### Assigned task
The entries below contain a line with "The cell holds" and a line with "- band gap (on". Retype exactly everything from the first down to the second, both included, and nothing else.

== Data section

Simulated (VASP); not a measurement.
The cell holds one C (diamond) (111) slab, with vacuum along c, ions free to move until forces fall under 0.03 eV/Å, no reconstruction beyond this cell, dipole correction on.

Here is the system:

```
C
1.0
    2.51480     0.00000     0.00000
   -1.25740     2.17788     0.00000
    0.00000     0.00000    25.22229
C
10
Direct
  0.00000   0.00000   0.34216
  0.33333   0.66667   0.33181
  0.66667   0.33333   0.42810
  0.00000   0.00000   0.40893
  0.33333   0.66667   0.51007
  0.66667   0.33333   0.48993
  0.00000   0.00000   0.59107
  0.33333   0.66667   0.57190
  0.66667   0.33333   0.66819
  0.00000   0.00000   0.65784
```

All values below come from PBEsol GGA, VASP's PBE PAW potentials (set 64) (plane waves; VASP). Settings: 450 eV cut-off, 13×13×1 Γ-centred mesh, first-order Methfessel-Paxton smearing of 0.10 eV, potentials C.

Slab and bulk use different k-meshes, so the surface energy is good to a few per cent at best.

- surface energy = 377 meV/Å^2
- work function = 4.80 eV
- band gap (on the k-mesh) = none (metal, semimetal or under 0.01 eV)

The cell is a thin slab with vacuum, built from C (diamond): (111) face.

====

### Written response
The cell holds one C (diamond) (111) slab, with vacuum along c, ions free to move until forces fall under 0.03 eV/Å, no reconstruction beyond this cell, dipole correction on.

Here is the system:

```
C
1.0
    2.51480     0.00000     0.00000
   -1.25740     2.17788     0.00000
    0.00000     0.00000    25.22229
C
10
Direct
  0.00000   0.00000   0.34216
  0.33333   0.66667   0.33181
  0.66667   0.33333   0.42810
  0.00000   0.00000   0.40893
  0.33333   0.66667   0.51007
  0.66667   0.33333   0.48993
  0.00000   0.00000   0.59107
  0.33333   0.66667   0.57190
  0.66667   0.33333   0.66819
  0.00000   0.00000   0.65784
```

All values below come from PBEsol GGA, VASP's PBE PAW potentials (set 64) (plane waves; VASP). Settings: 450 eV cut-off, 13×13×1 Γ-centred mesh, first-order Methfessel-Paxton smearing of 0.10 eV, potentials C.

Slab and bulk use different k-meshes, so the surface energy is good to a few per cent at best.

- surface energy = 377 meV/Å^2
- work function = 4.80 eV
- band gap (on the k-mesh) = none (metal, semimetal or under 0.01 eV)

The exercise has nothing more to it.